__TASK ITEM__.
Only the lines from the top of the following listing through the line with "at this level." belong in your answer, exactly as written.

__STORED DATA__.
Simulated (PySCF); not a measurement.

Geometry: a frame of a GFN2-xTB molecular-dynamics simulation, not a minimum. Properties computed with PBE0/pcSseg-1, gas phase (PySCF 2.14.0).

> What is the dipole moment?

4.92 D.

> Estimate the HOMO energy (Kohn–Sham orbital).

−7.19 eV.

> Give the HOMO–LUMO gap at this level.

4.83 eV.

__WORKED SOLUTION__.
Simulated (PySCF); not a measurement.

Geometry: a frame of a GFN2-xTB molecular-dynamics simulation, not a minimum. Properties computed with PBE0/pcSseg-1, gas phase (PySCF 2.14.0).

> What is the dipole moment?

4.92 D.

> Estimate the HOMO energy (Kohn–Sham orbital).

−7.19 eV.

> Give the HOMO–LUMO gap at this level.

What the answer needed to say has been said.